- **Data to examine**
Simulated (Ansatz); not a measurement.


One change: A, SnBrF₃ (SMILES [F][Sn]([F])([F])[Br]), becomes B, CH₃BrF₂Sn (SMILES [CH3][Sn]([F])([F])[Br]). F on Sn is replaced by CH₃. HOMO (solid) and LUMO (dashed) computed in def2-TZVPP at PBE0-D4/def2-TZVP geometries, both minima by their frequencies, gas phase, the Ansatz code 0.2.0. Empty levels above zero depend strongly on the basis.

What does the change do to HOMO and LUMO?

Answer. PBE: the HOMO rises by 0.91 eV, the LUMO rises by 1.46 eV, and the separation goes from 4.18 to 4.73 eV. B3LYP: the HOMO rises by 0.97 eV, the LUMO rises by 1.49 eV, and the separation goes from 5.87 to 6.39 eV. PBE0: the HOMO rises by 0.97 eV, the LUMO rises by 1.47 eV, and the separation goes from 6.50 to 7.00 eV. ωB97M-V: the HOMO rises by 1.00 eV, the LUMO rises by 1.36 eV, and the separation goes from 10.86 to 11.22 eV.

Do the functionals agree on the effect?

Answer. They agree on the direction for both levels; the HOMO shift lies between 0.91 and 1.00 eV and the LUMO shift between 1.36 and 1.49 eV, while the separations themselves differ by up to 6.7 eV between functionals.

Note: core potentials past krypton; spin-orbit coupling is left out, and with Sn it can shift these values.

- **Work order**
Each line in the entries above, starting at the line with "What does the change do to HOMO and LUMO?" and ending at the line with "Answer. They agree", is to be printed exactly, and only those lines.

- **Exercise result**
What does the change do to HOMO and LUMO?

Answer. PBE: the HOMO rises by 0.91 eV, the LUMO rises by 1.46 eV, and the separation goes from 4.18 to 4.73 eV. B3LYP: the HOMO rises by 0.97 eV, the LUMO rises by 1.49 eV, and the separation goes from 5.87 to 6.39 eV. PBE0: the HOMO rises by 0.97 eV, the LUMO rises by 1.47 eV, and the separation goes from 6.50 to 7.00 eV. ωB97M-V: the HOMO rises by 1.00 eV, the LUMO rises by 1.36 eV, and the separation goes from 10.86 to 11.22 eV.

Do the functionals agree on the effect?

Answer. They agree on the direction for both levels; the HOMO shift lies between 0.91 and 1.00 eV and the LUMO shift between 1.36 and 1.49 eV, while the separations themselves differ by up to 6.7 eV between functionals.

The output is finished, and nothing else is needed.